*ACTIVITY*
For each record here, output an exact copy.

*SUPPLIED DATA*
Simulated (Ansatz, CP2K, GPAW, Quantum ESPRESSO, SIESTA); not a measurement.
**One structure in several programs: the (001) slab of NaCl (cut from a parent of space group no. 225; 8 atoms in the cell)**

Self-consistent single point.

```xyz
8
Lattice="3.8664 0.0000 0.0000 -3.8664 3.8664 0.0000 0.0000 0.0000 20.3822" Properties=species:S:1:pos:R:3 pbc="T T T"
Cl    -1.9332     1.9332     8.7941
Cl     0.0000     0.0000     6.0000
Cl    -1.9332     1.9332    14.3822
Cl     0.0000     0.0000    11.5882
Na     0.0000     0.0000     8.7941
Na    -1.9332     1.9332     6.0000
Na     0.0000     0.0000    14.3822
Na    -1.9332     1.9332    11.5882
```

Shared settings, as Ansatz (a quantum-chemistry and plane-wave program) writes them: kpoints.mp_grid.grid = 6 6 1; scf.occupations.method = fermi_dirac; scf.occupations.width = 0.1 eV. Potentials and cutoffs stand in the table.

*PROBLEM SOLUTION*
Simulated (Ansatz, CP2K, GPAW, Quantum ESPRESSO, SIESTA); not a measurement.
**One structure in several programs: the (001) slab of NaCl (cut from a parent of space group no. 225; 8 atoms in the cell)**

Self-consistent single point.

```xyz
8
Lattice="3.8664 0.0000 0.0000 -3.8664 3.8664 0.0000 0.0000 0.0000 20.3822" Properties=species:S:1:pos:R:3 pbc="T T T"
Cl    -1.9332     1.9332     8.7941
Cl     0.0000     0.0000     6.0000
Cl    -1.9332     1.9332    14.3822
Cl     0.0000     0.0000    11.5882
Na     0.0000     0.0000     8.7941
Na    -1.9332     1.9332     6.0000
Na     0.0000     0.0000    14.3822
Na    -1.9332     1.9332    11.5882
```

Shared settings, as Ansatz (a quantum-chemistry and plane-wave program) writes them: kpoints.mp_grid.grid = 6 6 1; scf.occupations.method = fermi_dirac; scf.occupations.width = 0.1 eV. Potentials and cutoffs stand in the table.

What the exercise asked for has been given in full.